■ STUDY MATERIAL
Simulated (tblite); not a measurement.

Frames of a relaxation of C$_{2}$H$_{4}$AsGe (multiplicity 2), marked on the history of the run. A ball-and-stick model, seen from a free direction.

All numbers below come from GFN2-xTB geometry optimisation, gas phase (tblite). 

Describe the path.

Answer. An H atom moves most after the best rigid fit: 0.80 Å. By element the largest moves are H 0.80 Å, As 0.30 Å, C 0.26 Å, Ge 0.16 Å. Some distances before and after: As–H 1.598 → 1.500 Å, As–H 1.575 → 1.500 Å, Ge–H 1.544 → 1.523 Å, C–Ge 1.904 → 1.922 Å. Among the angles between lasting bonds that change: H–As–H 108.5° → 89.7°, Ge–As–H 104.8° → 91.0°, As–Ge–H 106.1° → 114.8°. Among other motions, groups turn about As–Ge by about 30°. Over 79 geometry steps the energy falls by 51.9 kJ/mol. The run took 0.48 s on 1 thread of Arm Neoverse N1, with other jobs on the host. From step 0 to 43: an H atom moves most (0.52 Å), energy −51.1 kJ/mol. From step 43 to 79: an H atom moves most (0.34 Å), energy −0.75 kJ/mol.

■ REQUIRED ACTION
After reading the records above, transcribe them verbatim.

■ EXERCISE SOLUTION
Simulated (tblite); not a measurement.

Frames of a relaxation of C$_{2}$H$_{4}$AsGe (multiplicity 2), marked on the history of the run. A ball-and-stick model, seen from a free direction.

All numbers below come from GFN2-xTB geometry optimisation, gas phase (tblite). 

Describe the path.

Answer. An H atom moves most after the best rigid fit: 0.80 Å. By element the largest moves are H 0.80 Å, As 0.30 Å, C 0.26 Å, Ge 0.16 Å. Some distances before and after: As–H 1.598 → 1.500 Å, As–H 1.575 → 1.500 Å, Ge–H 1.544 → 1.523 Å, C–Ge 1.904 → 1.922 Å. Among the angles between lasting bonds that change: H–As–H 108.5° → 89.7°, Ge–As–H 104.8° → 91.0°, As–Ge–H 106.1° → 114.8°. Among other motions, groups turn about As–Ge by about 30°. Over 79 geometry steps the energy falls by 51.9 kJ/mol. The run took 0.48 s on 1 thread of Arm Neoverse N1, with other jobs on the host. From step 0 to 43: an H atom moves most (0.52 Å), energy −51.1 kJ/mol. From step 43 to 79: an H atom moves most (0.34 Å), energy −0.75 kJ/mol.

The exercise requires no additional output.